Action item: Copy the listing below line for line, starting at its first line and ending with the line that has "components (eV/Å): 2.338" in it. Add nothing.

(Provided records)

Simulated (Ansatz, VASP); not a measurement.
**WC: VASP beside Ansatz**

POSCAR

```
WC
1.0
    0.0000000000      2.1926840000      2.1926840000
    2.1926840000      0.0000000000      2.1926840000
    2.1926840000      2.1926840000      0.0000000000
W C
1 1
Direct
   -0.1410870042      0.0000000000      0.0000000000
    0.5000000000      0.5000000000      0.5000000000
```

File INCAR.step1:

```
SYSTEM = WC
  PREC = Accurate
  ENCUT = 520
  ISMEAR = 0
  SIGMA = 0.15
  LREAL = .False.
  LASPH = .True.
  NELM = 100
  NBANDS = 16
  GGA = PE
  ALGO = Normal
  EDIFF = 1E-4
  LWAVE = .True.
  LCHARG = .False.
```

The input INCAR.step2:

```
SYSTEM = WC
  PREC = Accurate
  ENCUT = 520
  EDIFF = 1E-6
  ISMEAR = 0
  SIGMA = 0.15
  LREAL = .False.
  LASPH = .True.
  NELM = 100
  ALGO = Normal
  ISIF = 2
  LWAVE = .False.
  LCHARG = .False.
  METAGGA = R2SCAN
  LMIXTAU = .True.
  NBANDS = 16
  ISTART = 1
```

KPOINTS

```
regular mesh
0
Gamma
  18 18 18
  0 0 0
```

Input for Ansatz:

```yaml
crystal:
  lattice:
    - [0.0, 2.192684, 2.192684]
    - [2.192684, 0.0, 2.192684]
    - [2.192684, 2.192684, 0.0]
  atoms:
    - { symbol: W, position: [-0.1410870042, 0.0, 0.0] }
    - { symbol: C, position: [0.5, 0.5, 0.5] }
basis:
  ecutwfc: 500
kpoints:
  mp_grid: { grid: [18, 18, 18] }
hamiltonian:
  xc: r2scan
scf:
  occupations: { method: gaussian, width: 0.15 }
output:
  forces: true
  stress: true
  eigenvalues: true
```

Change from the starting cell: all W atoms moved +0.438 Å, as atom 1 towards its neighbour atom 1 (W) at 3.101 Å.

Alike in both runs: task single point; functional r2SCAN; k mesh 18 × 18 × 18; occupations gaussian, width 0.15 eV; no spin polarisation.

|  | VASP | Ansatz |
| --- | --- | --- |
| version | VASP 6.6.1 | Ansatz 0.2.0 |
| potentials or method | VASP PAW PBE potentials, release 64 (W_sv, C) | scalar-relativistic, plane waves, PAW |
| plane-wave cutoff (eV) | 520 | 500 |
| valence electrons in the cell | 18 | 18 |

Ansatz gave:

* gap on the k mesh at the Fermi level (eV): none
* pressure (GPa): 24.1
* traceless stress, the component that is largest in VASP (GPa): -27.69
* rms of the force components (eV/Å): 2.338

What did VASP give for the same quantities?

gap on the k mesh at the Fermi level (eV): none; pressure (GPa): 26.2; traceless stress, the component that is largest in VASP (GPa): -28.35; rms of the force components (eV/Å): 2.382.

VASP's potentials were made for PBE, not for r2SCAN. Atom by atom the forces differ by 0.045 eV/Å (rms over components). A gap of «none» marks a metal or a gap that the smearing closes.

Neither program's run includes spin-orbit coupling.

(End Provided records)

Exercise result:
Simulated (Ansatz, VASP); not a measurement.
**WC: VASP beside Ansatz**

POSCAR

```
WC
1.0
    0.0000000000      2.1926840000      2.1926840000
    2.1926840000      0.0000000000      2.1926840000
    2.1926840000      2.1926840000      0.0000000000
W C
1 1
Direct
   -0.1410870042      0.0000000000      0.0000000000
    0.5000000000      0.5000000000      0.5000000000
```

File INCAR.step1:

```
SYSTEM = WC
  PREC = Accurate
  ENCUT = 520
  ISMEAR = 0
  SIGMA = 0.15
  LREAL = .False.
  LASPH = .True.
  NELM = 100
  NBANDS = 16
  GGA = PE
  ALGO = Normal
  EDIFF = 1E-4
  LWAVE = .True.
  LCHARG = .False.
```

The input INCAR.step2:

```
SYSTEM = WC
  PREC = Accurate
  ENCUT = 520
  EDIFF = 1E-6
  ISMEAR = 0
  SIGMA = 0.15
  LREAL = .False.
  LASPH = .True.
  NELM = 100
  ALGO = Normal
  ISIF = 2
  LWAVE = .False.
  LCHARG = .False.
  METAGGA = R2SCAN
  LMIXTAU = .True.
  NBANDS = 16
  ISTART = 1
```

KPOINTS

```
regular mesh
0
Gamma
  18 18 18
  0 0 0
```

Input for Ansatz:

```yaml
crystal:
  lattice:
    - [0.0, 2.192684, 2.192684]
    - [2.192684, 0.0, 2.192684]
    - [2.192684, 2.192684, 0.0]
  atoms:
    - { symbol: W, position: [-0.1410870042, 0.0, 0.0] }
    - { symbol: C, position: [0.5, 0.5, 0.5] }
basis:
  ecutwfc: 500
kpoints:
  mp_grid: { grid: [18, 18, 18] }
hamiltonian:
  xc: r2scan
scf:
  occupations: { method: gaussian, width: 0.15 }
output:
  forces: true
  stress: true
  eigenvalues: true
```

Change from the starting cell: all W atoms moved +0.438 Å, as atom 1 towards its neighbour atom 1 (W) at 3.101 Å.

Alike in both runs: task single point; functional r2SCAN; k mesh 18 × 18 × 18; occupations gaussian, width 0.15 eV; no spin polarisation.

|  | VASP | Ansatz |
| --- | --- | --- |
| version | VASP 6.6.1 | Ansatz 0.2.0 |
| potentials or method | VASP PAW PBE potentials, release 64 (W_sv, C) | scalar-relativistic, plane waves, PAW |
| plane-wave cutoff (eV) | 520 | 500 |
| valence electrons in the cell | 18 | 18 |

Ansatz gave:

* gap on the k mesh at the Fermi level (eV): none
* pressure (GPa): 24.1
* traceless stress, the component that is largest in VASP (GPa): -27.69
* rms of the force components (eV/Å): 2.338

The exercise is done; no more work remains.